• _REQUIRED ACTION_
The expected output is the first line of the data below and every line after it, up to and including the line containing "It takes space", each reproduced exactly.

:: STUDY MATERIAL

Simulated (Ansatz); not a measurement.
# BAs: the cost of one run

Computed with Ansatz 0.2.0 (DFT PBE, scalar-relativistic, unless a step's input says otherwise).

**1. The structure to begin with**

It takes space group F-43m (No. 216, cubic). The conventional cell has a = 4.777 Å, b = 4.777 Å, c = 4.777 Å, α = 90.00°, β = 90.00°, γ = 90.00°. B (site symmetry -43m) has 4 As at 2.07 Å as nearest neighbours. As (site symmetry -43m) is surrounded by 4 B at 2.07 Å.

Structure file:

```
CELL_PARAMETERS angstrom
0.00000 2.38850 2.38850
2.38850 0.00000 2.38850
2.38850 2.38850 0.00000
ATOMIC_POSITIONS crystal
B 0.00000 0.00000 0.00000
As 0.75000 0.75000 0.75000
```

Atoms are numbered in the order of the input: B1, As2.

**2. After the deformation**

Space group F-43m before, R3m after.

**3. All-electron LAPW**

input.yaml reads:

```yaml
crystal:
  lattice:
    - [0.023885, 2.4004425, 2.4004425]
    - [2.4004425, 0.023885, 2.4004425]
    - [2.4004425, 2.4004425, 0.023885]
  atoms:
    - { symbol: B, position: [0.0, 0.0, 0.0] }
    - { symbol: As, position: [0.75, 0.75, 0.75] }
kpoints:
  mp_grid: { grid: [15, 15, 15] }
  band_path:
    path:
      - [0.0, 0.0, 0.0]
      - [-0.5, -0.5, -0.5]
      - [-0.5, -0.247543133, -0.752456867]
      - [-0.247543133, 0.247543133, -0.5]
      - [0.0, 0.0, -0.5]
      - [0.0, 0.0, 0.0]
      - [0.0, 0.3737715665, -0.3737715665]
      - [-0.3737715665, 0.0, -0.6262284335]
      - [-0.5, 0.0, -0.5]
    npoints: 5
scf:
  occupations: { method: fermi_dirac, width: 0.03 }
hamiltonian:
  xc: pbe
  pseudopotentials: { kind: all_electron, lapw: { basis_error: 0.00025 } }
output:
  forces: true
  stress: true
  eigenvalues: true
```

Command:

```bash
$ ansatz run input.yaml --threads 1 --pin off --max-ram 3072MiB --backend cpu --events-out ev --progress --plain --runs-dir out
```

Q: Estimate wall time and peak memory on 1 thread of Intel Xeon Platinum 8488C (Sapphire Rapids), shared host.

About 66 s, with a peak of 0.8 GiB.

::::

• _YOUR RESPONSE_
Simulated (Ansatz); not a measurement.
# BAs: the cost of one run

Computed with Ansatz 0.2.0 (DFT PBE, scalar-relativistic, unless a step's input says otherwise).

**1. The structure to begin with**

It takes space group F-43m (No. 216, cubic). The conventional cell has a = 4.777 Å, b = 4.777 Å, c = 4.777 Å, α = 90.00°, β = 90.00°, γ = 90.00°. B (site symmetry -43m) has 4 As at 2.07 Å as nearest neighbours. As (site symmetry -43m) is surrounded by 4 B at 2.07 Å.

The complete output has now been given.